Assignment:
Your task is to repeat the entries exactly from their first line through the line with "Forces are removed", and to stop there.

Excerpted data:
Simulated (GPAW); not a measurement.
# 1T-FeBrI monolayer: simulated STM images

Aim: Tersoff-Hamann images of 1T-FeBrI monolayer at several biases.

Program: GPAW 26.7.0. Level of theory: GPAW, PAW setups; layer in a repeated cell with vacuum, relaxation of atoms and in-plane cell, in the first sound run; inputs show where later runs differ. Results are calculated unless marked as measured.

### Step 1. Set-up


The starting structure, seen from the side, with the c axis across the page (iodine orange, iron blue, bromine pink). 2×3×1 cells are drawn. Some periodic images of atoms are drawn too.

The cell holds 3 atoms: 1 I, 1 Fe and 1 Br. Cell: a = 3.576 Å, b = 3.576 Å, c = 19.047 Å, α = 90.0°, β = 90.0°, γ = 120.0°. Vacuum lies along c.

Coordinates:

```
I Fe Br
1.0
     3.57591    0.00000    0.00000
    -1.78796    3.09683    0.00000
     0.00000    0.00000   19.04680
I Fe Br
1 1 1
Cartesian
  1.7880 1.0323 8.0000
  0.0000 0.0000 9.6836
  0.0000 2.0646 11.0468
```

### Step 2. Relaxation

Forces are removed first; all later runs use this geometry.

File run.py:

Written response:
Simulated (GPAW); not a measurement.
# 1T-FeBrI monolayer: simulated STM images

Aim: Tersoff-Hamann images of 1T-FeBrI monolayer at several biases.

Program: GPAW 26.7.0. Level of theory: GPAW, PAW setups; layer in a repeated cell with vacuum, relaxation of atoms and in-plane cell, in the first sound run; inputs show where later runs differ. Results are calculated unless marked as measured.

### Step 1. Set-up


The starting structure, seen from the side, with the c axis across the page (iodine orange, iron blue, bromine pink). 2×3×1 cells are drawn. Some periodic images of atoms are drawn too.

The cell holds 3 atoms: 1 I, 1 Fe and 1 Br. Cell: a = 3.576 Å, b = 3.576 Å, c = 19.047 Å, α = 90.0°, β = 90.0°, γ = 120.0°. Vacuum lies along c.

Coordinates:

```
I Fe Br
1.0
     3.57591    0.00000    0.00000
    -1.78796    3.09683    0.00000
     0.00000    0.00000   19.04680
I Fe Br
1 1 1
Cartesian
  1.7880 1.0323 8.0000
  0.0000 0.0000 9.6836
  0.0000 2.0646 11.0468
```

### Step 2. Relaxation

Forces are removed first; all later runs use this geometry.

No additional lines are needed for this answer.